Exercise -> Take the material below and reproduce, word for word, only the lines from the line with "System: an isomer of formula Al2FHZn." through the line with "Q: How did each SCF end?".

Data extracts ->
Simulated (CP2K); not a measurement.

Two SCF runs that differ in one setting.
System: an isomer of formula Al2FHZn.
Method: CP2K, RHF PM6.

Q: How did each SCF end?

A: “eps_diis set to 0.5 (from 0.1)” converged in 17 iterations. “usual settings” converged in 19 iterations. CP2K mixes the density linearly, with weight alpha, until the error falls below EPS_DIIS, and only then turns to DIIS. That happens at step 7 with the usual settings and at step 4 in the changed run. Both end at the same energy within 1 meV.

Written response ->
System: an isomer of formula Al2FHZn.
Method: CP2K, RHF PM6.

Q: How did each SCF end?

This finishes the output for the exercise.